++++++++
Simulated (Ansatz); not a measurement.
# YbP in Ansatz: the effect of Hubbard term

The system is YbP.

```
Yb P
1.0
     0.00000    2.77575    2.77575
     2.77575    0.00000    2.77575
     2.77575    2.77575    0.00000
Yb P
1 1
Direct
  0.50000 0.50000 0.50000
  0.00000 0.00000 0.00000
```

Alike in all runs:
++++++++

Work instruction:
Using the listing above, reproduce each line without omission.

Written reply:
Simulated (Ansatz); not a measurement.
# YbP in Ansatz: the effect of Hubbard term

The system is YbP.

```
Yb P
1.0
     0.00000    2.77575    2.77575
     2.77575    0.00000    2.77575
     2.77575    2.77575    0.00000
Yb P
1 1
Direct
  0.50000 0.50000 0.50000
  0.00000 0.00000 0.00000
```

Alike in all runs:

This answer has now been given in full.